-- Material shown --
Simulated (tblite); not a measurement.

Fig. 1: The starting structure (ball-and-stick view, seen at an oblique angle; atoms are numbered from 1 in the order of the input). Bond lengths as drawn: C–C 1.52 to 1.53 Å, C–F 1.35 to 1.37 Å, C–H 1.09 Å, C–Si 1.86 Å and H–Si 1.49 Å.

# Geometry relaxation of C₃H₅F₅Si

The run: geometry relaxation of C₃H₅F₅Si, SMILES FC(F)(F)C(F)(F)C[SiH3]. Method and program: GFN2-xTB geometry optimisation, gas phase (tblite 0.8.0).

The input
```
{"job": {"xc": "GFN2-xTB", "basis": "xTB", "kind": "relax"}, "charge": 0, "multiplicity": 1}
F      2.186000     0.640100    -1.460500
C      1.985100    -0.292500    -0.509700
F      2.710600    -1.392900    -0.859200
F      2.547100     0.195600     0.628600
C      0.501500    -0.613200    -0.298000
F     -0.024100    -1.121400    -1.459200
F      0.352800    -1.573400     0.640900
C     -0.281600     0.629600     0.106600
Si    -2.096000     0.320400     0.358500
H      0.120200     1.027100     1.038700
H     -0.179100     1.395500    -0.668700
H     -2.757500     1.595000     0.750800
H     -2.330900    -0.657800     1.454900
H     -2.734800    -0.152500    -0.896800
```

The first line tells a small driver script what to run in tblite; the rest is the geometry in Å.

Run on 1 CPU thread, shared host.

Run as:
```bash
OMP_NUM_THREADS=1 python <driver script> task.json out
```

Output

-- Work task --
Each line from the top of the listing down to and including the one containing "The run: geometry" should be transcribed exactly; nothing else is to be output.

-- Written response --
Simulated (tblite); not a measurement.

Fig. 1: The starting structure (ball-and-stick view, seen at an oblique angle; atoms are numbered from 1 in the order of the input). Bond lengths as drawn: C–C 1.52 to 1.53 Å, C–F 1.35 to 1.37 Å, C–H 1.09 Å, C–Si 1.86 Å and H–Si 1.49 Å.

# Geometry relaxation of C₃H₅F₅Si

The run: geometry relaxation of C₃H₅F₅Si, SMILES FC(F)(F)C(F)(F)C[SiH3]. Method and program: GFN2-xTB geometry optimisation, gas phase (tblite 0.8.0).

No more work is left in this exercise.